--- START ---

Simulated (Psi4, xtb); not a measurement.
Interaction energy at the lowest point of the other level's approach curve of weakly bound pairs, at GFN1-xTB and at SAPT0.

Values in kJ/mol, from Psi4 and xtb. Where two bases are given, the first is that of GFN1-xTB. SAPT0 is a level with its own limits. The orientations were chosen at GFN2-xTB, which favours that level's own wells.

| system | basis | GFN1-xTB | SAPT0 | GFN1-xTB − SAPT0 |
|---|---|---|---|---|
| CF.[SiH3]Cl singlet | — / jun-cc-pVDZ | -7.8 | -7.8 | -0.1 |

--- END ---

Copy the records above. Leave out nothing.

Simulated (Psi4, xtb); not a measurement.
Interaction energy at the lowest point of the other level's approach curve of weakly bound pairs, at GFN1-xTB and at SAPT0.

Values in kJ/mol, from Psi4 and xtb. Where two bases are given, the first is that of GFN1-xTB. SAPT0 is a level with its own limits. The orientations were chosen at GFN2-xTB, which favours that level's own wells.

| system | basis | GFN1-xTB | SAPT0 | GFN1-xTB − SAPT0 |
|---|---|---|---|---|
| CF.[SiH3]Cl singlet | — / jun-cc-pVDZ | -7.8 | -7.8 | -0.1 |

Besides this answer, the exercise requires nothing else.